**Exercise**. Up to and including the line containing "Aim: a comparison", retype each line of the listing below exactly, beginning with the first.

Provided data START

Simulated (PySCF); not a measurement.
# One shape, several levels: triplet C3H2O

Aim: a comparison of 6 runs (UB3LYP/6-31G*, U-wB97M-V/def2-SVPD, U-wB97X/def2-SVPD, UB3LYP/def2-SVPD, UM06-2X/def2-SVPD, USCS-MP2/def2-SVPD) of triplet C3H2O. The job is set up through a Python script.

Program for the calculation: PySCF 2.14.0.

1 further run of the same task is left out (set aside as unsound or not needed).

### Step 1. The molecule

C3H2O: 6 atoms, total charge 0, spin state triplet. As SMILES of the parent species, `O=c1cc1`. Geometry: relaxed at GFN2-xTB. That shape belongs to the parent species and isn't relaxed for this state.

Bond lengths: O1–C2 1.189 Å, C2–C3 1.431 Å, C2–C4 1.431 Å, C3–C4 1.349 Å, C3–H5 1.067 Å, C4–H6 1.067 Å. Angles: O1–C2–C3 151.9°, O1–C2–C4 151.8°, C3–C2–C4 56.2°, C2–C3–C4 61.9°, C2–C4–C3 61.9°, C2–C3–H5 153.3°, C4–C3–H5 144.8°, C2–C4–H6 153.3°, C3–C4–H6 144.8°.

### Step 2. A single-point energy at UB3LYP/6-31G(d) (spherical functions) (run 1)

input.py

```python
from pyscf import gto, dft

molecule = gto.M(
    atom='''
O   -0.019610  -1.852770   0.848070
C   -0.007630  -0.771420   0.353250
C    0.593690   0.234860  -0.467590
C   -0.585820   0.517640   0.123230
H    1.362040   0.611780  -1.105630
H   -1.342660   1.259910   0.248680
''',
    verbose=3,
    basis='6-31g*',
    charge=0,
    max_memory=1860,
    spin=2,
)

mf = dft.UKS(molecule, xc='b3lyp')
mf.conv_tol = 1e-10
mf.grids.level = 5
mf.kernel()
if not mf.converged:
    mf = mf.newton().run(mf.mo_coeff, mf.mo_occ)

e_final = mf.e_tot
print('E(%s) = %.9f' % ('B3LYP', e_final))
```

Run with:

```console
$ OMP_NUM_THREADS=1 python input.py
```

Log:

Provided data END

**Your solution**.
Simulated (PySCF); not a measurement.
# One shape, several levels: triplet C3H2O

Aim: a comparison of 6 runs (UB3LYP/6-31G*, U-wB97M-V/def2-SVPD, U-wB97X/def2-SVPD, UB3LYP/def2-SVPD, UM06-2X/def2-SVPD, USCS-MP2/def2-SVPD) of triplet C3H2O. The job is set up through a Python script.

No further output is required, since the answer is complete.